■ WORK TASK:
Please return, with no alterations, the lines below from the very first through the one that contains "Fit the rows".

■ RECORD EXCERPTS:
....................

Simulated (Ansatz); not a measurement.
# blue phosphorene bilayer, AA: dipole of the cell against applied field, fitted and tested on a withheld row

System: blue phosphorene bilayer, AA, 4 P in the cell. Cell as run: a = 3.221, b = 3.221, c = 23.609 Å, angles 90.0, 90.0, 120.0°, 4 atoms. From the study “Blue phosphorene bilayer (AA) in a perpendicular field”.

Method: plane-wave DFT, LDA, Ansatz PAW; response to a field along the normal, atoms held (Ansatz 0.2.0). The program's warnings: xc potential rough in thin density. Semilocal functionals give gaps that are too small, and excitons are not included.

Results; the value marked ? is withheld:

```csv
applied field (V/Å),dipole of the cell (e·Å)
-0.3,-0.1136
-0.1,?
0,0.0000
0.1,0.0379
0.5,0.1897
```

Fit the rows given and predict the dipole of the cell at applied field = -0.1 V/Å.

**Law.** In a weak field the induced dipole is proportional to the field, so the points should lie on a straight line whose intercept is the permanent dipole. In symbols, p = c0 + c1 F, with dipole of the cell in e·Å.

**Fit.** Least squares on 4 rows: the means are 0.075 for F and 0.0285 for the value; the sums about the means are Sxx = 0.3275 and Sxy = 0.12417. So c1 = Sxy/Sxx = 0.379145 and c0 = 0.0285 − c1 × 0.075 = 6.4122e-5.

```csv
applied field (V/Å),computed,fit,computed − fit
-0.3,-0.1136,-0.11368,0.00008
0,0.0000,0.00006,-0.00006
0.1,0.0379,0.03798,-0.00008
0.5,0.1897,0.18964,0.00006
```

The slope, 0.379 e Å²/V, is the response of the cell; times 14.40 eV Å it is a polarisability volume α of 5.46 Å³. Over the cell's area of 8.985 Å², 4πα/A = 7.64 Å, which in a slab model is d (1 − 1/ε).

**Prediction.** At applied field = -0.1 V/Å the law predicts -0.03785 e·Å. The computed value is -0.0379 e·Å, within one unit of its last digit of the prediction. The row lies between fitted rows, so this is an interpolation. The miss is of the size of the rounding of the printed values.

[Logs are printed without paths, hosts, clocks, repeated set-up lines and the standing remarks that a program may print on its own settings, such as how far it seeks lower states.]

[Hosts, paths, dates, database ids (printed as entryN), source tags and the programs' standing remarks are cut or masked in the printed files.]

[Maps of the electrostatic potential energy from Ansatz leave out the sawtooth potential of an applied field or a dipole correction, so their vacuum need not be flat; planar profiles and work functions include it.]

....................

■ WORKED SOLUTION:
Simulated (Ansatz); not a measurement.
# blue phosphorene bilayer, AA: dipole of the cell against applied field, fitted and tested on a withheld row

System: blue phosphorene bilayer, AA, 4 P in the cell. Cell as run: a = 3.221, b = 3.221, c = 23.609 Å, angles 90.0, 90.0, 120.0°, 4 atoms. From the study “Blue phosphorene bilayer (AA) in a perpendicular field”.

Method: plane-wave DFT, LDA, Ansatz PAW; response to a field along the normal, atoms held (Ansatz 0.2.0). The program's warnings: xc potential rough in thin density. Semilocal functionals give gaps that are too small, and excitons are not included.

Results; the value marked ? is withheld:

```csv
applied field (V/Å),dipole of the cell (e·Å)
-0.3,-0.1136
-0.1,?
0,0.0000
0.1,0.0379
0.5,0.1897
```

Fit the rows given and predict the dipole of the cell at applied field = -0.1 V/Å.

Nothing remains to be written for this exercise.